(Records supplied begins)

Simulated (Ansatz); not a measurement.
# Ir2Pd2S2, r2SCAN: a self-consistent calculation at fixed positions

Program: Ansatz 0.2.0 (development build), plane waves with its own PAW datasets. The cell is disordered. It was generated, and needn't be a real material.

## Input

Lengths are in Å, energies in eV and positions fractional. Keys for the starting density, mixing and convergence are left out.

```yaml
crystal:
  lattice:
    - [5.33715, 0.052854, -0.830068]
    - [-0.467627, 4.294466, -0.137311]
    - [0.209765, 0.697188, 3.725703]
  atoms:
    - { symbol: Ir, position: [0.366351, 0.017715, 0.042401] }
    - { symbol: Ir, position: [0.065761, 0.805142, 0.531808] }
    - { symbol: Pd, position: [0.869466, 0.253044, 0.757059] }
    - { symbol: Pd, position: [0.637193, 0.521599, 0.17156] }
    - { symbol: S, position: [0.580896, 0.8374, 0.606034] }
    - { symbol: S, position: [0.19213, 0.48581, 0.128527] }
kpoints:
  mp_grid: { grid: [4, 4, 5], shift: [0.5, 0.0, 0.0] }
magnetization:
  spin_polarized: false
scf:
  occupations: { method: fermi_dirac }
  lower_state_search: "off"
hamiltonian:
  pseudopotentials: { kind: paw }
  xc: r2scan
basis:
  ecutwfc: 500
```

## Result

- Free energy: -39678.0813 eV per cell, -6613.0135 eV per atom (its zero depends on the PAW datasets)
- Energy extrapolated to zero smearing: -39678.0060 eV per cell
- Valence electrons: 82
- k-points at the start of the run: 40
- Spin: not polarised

(Records supplied ends)

Work order: Each entry above, in full, should be output exactly as it reads.

Reply:
Simulated (Ansatz); not a measurement.
# Ir2Pd2S2, r2SCAN: a self-consistent calculation at fixed positions

Program: Ansatz 0.2.0 (development build), plane waves with its own PAW datasets. The cell is disordered. It was generated, and needn't be a real material.

## Input

Lengths are in Å, energies in eV and positions fractional. Keys for the starting density, mixing and convergence are left out.

```yaml
crystal:
  lattice:
    - [5.33715, 0.052854, -0.830068]
    - [-0.467627, 4.294466, -0.137311]
    - [0.209765, 0.697188, 3.725703]
  atoms:
    - { symbol: Ir, position: [0.366351, 0.017715, 0.042401] }
    - { symbol: Ir, position: [0.065761, 0.805142, 0.531808] }
    - { symbol: Pd, position: [0.869466, 0.253044, 0.757059] }
    - { symbol: Pd, position: [0.637193, 0.521599, 0.17156] }
    - { symbol: S, position: [0.580896, 0.8374, 0.606034] }
    - { symbol: S, position: [0.19213, 0.48581, 0.128527] }
kpoints:
  mp_grid: { grid: [4, 4, 5], shift: [0.5, 0.0, 0.0] }
magnetization:
  spin_polarized: false
scf:
  occupations: { method: fermi_dirac }
  lower_state_search: "off"
hamiltonian:
  pseudopotentials: { kind: paw }
  xc: r2scan
basis:
  ecutwfc: 500
```

## Result

- Free energy: -39678.0813 eV per cell, -6613.0135 eV per atom (its zero depends on the PAW datasets)
- Energy extrapolated to zero smearing: -39678.0060 eV per cell
- Valence electrons: 82
- k-points at the start of the run: 40
- Spin: not polarised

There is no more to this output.